(Work order) Starting with the first line below, reproduce each line exactly until you have included the one bearing "# Ca: single points about a listed cell".

________________________________________

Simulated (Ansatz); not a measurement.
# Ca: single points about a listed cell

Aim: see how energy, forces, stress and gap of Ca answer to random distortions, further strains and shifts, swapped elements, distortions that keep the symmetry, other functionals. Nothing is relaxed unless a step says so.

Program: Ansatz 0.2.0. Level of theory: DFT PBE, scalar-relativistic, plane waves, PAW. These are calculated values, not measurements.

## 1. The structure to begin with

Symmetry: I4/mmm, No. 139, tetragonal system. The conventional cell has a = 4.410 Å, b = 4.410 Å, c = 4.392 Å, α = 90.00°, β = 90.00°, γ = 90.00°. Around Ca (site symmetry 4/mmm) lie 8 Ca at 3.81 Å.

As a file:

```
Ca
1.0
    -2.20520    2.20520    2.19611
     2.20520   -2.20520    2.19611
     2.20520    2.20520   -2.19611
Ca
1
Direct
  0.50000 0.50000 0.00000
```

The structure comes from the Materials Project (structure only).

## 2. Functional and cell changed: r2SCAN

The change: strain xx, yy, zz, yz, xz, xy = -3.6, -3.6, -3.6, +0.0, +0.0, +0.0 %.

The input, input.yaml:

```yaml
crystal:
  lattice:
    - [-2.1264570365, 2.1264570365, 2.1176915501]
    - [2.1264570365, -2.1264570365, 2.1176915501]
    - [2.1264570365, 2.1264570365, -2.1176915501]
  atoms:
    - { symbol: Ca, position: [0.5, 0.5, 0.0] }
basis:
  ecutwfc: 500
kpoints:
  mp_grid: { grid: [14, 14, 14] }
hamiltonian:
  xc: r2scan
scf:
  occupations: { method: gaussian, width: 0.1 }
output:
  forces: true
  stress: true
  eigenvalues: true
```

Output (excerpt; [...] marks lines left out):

________________________________________

(Exercise result)
Simulated (Ansatz); not a measurement.
# Ca: single points about a listed cell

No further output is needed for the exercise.